## [Dataset excerpts]
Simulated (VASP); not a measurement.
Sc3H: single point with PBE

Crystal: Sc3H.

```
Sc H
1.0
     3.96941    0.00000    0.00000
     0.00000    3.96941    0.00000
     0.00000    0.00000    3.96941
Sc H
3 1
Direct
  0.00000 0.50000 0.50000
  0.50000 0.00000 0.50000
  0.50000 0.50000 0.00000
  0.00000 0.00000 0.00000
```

## [Assignment]
Every record, copied exactly, is the expected answer.

## [Answer section]
Simulated (VASP); not a measurement.
Sc3H: single point with PBE

Crystal: Sc3H.

```
Sc H
1.0
     3.96941    0.00000    0.00000
     0.00000    3.96941    0.00000
     0.00000    0.00000    3.96941
Sc H
3 1
Direct
  0.00000 0.50000 0.50000
  0.50000 0.00000 0.50000
  0.50000 0.50000 0.00000
  0.00000 0.00000 0.00000
```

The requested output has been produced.